§ **Brief**
Somewhere below, one line contains "The cell comes" and a later line contains "19 | band 20 |". Output those two lines and everything between them exactly, and nothing else.

** Stored data follows **

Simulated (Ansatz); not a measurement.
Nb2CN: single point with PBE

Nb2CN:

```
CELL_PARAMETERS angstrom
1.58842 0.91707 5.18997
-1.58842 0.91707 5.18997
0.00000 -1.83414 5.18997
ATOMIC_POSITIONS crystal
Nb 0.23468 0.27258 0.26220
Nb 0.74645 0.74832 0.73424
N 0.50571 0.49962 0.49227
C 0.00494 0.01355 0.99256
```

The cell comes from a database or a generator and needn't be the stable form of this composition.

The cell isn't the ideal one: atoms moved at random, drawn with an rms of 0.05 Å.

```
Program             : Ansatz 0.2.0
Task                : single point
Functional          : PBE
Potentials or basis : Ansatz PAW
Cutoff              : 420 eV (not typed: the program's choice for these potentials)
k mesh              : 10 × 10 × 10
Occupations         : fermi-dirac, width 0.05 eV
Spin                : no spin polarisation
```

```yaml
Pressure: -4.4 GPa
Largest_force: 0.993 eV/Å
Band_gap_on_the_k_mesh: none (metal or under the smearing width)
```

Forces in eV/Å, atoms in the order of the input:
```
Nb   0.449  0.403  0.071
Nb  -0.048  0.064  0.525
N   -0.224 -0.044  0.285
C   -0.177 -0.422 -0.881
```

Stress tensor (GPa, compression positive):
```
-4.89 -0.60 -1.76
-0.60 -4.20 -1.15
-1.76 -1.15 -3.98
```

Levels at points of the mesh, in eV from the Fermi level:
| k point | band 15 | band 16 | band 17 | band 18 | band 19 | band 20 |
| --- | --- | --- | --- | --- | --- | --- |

** End of Stored data **

§ **Response**
The cell comes from a database or a generator and needn't be the stable form of this composition.

The cell isn't the ideal one: atoms moved at random, drawn with an rms of 0.05 Å.

```
Program             : Ansatz 0.2.0
Task                : single point
Functional          : PBE
Potentials or basis : Ansatz PAW
Cutoff              : 420 eV (not typed: the program's choice for these potentials)
k mesh              : 10 × 10 × 10
Occupations         : fermi-dirac, width 0.05 eV
Spin                : no spin polarisation
```

```yaml
Pressure: -4.4 GPa
Largest_force: 0.993 eV/Å
Band_gap_on_the_k_mesh: none (metal or under the smearing width)
```

Forces in eV/Å, atoms in the order of the input:
```
Nb   0.449  0.403  0.071
Nb  -0.048  0.064  0.525
N   -0.224 -0.044  0.285
C   -0.177 -0.422 -0.881
```

Stress tensor (GPa, compression positive):
```
-4.89 -0.60 -1.76
-0.60 -4.20 -1.15
-1.76 -1.15 -3.98
```

Levels at points of the mesh, in eV from the Fermi level:
| k point | band 15 | band 16 | band 17 | band 18 | band 19 | band 20 |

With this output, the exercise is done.